───── Data excerpts ─────
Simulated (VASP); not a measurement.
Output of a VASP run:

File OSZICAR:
─────

Reproduce all of the records exactly.

**Answer space**
Simulated (VASP); not a measurement.
Output of a VASP run:

File OSZICAR:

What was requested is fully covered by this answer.